▶ ACTIVITY
Please give back word for word the lines below, from the first one through the one with "The workflow started".

Top of INFORMATION SHOWN

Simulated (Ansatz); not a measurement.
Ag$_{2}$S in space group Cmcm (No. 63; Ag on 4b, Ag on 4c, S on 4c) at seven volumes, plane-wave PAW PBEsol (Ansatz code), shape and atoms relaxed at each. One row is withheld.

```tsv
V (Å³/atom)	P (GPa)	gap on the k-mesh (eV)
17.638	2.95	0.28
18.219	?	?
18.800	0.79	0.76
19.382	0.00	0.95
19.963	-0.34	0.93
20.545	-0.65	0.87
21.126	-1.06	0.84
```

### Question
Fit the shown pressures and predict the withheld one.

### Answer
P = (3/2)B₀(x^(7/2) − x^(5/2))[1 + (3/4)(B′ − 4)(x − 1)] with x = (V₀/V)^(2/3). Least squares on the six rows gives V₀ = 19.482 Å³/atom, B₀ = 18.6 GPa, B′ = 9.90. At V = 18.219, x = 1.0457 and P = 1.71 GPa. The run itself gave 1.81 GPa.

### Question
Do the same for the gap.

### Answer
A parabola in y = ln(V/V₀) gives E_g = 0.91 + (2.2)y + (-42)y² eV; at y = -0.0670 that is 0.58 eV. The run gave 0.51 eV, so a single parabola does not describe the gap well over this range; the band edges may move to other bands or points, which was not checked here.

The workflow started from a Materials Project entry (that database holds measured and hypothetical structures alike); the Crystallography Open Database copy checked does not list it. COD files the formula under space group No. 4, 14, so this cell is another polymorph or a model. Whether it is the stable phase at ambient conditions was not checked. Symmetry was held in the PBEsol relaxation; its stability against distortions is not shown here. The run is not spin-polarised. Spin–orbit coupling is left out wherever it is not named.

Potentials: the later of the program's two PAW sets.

Bottom of INFORMATION SHOWN

▶ WRITTEN SOLUTION
Simulated (Ansatz); not a measurement.
Ag$_{2}$S in space group Cmcm (No. 63; Ag on 4b, Ag on 4c, S on 4c) at seven volumes, plane-wave PAW PBEsol (Ansatz code), shape and atoms relaxed at each. One row is withheld.

```tsv
V (Å³/atom)	P (GPa)	gap on the k-mesh (eV)
17.638	2.95	0.28
18.219	?	?
18.800	0.79	0.76
19.382	0.00	0.95
19.963	-0.34	0.93
20.545	-0.65	0.87
21.126	-1.06	0.84
```

### Question
Fit the shown pressures and predict the withheld one.

### Answer
P = (3/2)B₀(x^(7/2) − x^(5/2))[1 + (3/4)(B′ − 4)(x − 1)] with x = (V₀/V)^(2/3). Least squares on the six rows gives V₀ = 19.482 Å³/atom, B₀ = 18.6 GPa, B′ = 9.90. At V = 18.219, x = 1.0457 and P = 1.71 GPa. The run itself gave 1.81 GPa.

### Question
Do the same for the gap.

### Answer
A parabola in y = ln(V/V₀) gives E_g = 0.91 + (2.2)y + (-42)y² eV; at y = -0.0670 that is 0.58 eV. The run gave 0.51 eV, so a single parabola does not describe the gap well over this range; the band edges may move to other bands or points, which was not checked here.

The workflow started from a Materials Project entry (that database holds measured and hypothetical structures alike); the Crystallography Open Database copy checked does not list it. COD files the formula under space group No. 4, 14, so this cell is another polymorph or a model. Whether it is the stable phase at ambient conditions was not checked. Symmetry was held in the PBEsol relaxation; its stability against distortions is not shown here. The run is not spin-polarised. Spin–orbit coupling is left out wherever it is not named.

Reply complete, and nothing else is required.